*** Opening DATASET EXTRACT ***

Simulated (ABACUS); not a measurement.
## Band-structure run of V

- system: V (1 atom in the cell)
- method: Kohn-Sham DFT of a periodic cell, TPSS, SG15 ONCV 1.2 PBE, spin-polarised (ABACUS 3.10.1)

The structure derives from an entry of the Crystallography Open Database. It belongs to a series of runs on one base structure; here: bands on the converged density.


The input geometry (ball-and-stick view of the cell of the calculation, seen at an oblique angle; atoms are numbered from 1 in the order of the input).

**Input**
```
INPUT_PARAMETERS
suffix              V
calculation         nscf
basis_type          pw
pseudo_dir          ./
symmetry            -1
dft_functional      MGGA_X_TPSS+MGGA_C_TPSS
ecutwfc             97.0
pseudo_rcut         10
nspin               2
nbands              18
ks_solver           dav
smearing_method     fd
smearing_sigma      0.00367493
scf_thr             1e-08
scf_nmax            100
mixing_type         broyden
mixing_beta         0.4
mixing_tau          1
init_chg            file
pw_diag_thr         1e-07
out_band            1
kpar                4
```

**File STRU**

*** Closing DATASET EXTRACT ***

- _WORK TASK_:
Nothing but the lines from the beginning of the records through the line with "The structure derives" should appear, each printed exactly.

- _EXPECTED ANSWER_:
Simulated (ABACUS); not a measurement.
## Band-structure run of V

- system: V (1 atom in the cell)
- method: Kohn-Sham DFT of a periodic cell, TPSS, SG15 ONCV 1.2 PBE, spin-polarised (ABACUS 3.10.1)

The structure derives from an entry of the Crystallography Open Database. It belongs to a series of runs on one base structure; here: bands on the converged density.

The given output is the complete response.